ASSIGNMENT: Below are the records; give again exactly the line with "Crystals of one", the line with "Not the usual", and each line that lies between them, and nothing besides.

SUPPLIED DATA:
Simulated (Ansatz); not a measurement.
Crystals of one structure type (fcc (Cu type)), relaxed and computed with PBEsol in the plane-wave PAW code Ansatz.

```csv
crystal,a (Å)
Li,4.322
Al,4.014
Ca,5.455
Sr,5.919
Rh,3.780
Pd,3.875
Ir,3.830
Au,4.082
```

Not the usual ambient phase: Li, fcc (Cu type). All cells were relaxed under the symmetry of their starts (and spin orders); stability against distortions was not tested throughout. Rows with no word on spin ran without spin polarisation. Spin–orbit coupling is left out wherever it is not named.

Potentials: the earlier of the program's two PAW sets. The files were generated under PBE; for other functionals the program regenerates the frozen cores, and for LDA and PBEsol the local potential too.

WRITTEN SOLUTION:
Crystals of one structure type (fcc (Cu type)), relaxed and computed with PBEsol in the plane-wave PAW code Ansatz.

```csv
crystal,a (Å)
Li,4.322
Al,4.014
Ca,5.455
Sr,5.919
Rh,3.780
Pd,3.875
Ir,3.830
Au,4.082
```

Not the usual ambient phase: Li, fcc (Cu type). All cells were relaxed under the symmetry of their starts (and spin orders); stability against distortions was not tested throughout. Rows with no word on spin ran without spin polarisation. Spin–orbit coupling is left out wherever it is not named.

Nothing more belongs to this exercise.